### ACTION ITEM
Transcribe the full listing, keeping every word as it stands.

━━━━━ ENTRIES SUPPLIED
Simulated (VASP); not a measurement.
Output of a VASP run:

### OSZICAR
━━━━━━━━━━

### EXERCISE SOLUTION
Simulated (VASP); not a measurement.
Output of a VASP run:

### OSZICAR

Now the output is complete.